--------------------
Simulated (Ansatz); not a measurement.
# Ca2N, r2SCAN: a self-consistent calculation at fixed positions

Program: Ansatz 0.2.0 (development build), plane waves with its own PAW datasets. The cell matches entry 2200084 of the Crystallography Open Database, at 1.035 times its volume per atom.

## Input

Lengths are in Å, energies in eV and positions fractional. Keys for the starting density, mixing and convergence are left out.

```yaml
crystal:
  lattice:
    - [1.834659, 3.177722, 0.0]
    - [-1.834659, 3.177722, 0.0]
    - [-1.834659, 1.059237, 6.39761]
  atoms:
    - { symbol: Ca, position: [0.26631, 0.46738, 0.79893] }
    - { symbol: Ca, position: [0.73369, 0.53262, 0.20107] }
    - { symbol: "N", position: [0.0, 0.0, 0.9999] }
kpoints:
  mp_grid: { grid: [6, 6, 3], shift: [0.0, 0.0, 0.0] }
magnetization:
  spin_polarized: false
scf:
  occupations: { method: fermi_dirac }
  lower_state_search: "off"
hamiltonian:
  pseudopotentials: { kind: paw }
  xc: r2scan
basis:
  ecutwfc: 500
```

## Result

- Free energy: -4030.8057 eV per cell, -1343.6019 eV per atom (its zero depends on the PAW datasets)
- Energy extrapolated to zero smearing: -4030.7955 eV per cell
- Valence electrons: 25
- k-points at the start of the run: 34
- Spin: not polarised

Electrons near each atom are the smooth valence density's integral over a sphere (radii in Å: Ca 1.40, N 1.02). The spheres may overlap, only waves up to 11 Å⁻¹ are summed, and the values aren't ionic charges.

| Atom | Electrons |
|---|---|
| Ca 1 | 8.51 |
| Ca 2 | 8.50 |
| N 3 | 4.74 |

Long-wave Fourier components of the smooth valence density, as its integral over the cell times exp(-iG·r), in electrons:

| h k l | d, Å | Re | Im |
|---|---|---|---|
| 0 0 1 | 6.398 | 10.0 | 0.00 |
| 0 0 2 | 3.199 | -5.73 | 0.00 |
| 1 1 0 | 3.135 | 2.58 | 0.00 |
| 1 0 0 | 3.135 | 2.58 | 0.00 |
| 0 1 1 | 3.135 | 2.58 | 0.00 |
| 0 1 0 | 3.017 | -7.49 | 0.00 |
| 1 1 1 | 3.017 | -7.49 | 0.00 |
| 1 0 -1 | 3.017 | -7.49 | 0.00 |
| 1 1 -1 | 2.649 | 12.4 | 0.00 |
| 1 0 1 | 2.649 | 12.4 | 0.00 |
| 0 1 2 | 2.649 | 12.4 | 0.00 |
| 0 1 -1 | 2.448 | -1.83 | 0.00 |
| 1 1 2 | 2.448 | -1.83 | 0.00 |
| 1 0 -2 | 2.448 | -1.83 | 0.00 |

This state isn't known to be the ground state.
--------------------

[Assignment]:
Begin at the line above that has "Ca 2 | 8.50 |" and stop after the line that has "-2 | 2.448 | -1.83 | 0.00 |", copying each line exactly and adding nothing else.

[Your solution]:
| Ca 2 | 8.50 |
| N 3 | 4.74 |

Long-wave Fourier components of the smooth valence density, as its integral over the cell times exp(-iG·r), in electrons:

| h k l | d, Å | Re | Im |
|---|---|---|---|
| 0 0 1 | 6.398 | 10.0 | 0.00 |
| 0 0 2 | 3.199 | -5.73 | 0.00 |
| 1 1 0 | 3.135 | 2.58 | 0.00 |
| 1 0 0 | 3.135 | 2.58 | 0.00 |
| 0 1 1 | 3.135 | 2.58 | 0.00 |
| 0 1 0 | 3.017 | -7.49 | 0.00 |
| 1 1 1 | 3.017 | -7.49 | 0.00 |
| 1 0 -1 | 3.017 | -7.49 | 0.00 |
| 1 1 -1 | 2.649 | 12.4 | 0.00 |
| 1 0 1 | 2.649 | 12.4 | 0.00 |
| 0 1 2 | 2.649 | 12.4 | 0.00 |
| 0 1 -1 | 2.448 | -1.83 | 0.00 |
| 1 1 2 | 2.448 | -1.83 | 0.00 |
| 1 0 -2 | 2.448 | -1.83 | 0.00 |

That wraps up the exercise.